┏━━

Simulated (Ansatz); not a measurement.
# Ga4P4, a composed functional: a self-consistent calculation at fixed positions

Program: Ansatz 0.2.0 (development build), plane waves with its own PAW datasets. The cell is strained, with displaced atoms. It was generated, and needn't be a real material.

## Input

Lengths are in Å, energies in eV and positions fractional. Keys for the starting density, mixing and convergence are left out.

┗━━

ASSIGNMENT. The records above should be duplicated in full, exactly as given.

ANSWER AREA.
Simulated (Ansatz); not a measurement.
# Ga4P4, a composed functional: a self-consistent calculation at fixed positions

Program: Ansatz 0.2.0 (development build), plane waves with its own PAW datasets. The cell is strained, with displaced atoms. It was generated, and needn't be a real material.

## Input

Lengths are in Å, energies in eV and positions fractional. Keys for the starting density, mixing and convergence are left out.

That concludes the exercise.